== Segment start ==

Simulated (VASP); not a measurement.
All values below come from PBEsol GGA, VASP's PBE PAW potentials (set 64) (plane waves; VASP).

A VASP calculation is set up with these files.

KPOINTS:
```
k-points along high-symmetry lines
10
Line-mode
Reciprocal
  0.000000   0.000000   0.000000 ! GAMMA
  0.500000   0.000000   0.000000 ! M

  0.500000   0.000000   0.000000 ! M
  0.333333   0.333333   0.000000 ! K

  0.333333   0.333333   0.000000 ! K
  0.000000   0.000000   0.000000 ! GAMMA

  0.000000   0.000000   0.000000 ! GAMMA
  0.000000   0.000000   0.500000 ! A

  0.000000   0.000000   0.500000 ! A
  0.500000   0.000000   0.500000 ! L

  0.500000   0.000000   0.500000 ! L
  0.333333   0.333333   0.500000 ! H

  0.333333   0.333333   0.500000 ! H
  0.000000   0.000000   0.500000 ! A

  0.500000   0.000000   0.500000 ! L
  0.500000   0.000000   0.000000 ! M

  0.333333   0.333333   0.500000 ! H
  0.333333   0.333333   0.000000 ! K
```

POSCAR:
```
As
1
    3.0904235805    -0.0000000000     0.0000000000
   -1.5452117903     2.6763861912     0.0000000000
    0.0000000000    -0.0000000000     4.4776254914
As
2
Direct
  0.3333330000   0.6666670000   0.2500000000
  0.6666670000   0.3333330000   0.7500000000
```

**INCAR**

== Segment end ==

- WORK ORDER -
Give back each entry so that it matches the original word for word.

- SOLUTION -
Simulated (VASP); not a measurement.
All values below come from PBEsol GGA, VASP's PBE PAW potentials (set 64) (plane waves; VASP).

A VASP calculation is set up with these files.

KPOINTS:
```
k-points along high-symmetry lines
10
Line-mode
Reciprocal
  0.000000   0.000000   0.000000 ! GAMMA
  0.500000   0.000000   0.000000 ! M

  0.500000   0.000000   0.000000 ! M
  0.333333   0.333333   0.000000 ! K

  0.333333   0.333333   0.000000 ! K
  0.000000   0.000000   0.000000 ! GAMMA

  0.000000   0.000000   0.000000 ! GAMMA
  0.000000   0.000000   0.500000 ! A

  0.000000   0.000000   0.500000 ! A
  0.500000   0.000000   0.500000 ! L

  0.500000   0.000000   0.500000 ! L
  0.333333   0.333333   0.500000 ! H

  0.333333   0.333333   0.500000 ! H
  0.000000   0.000000   0.500000 ! A

  0.500000   0.000000   0.500000 ! L
  0.500000   0.000000   0.000000 ! M

  0.333333   0.333333   0.500000 ! H
  0.333333   0.333333   0.000000 ! K
```

POSCAR:
```
As
1
    3.0904235805    -0.0000000000     0.0000000000
   -1.5452117903     2.6763861912     0.0000000000
    0.0000000000    -0.0000000000     4.4776254914
As
2
Direct
  0.3333330000   0.6666670000   0.2500000000
  0.6666670000   0.3333330000   0.7500000000
```

**INCAR**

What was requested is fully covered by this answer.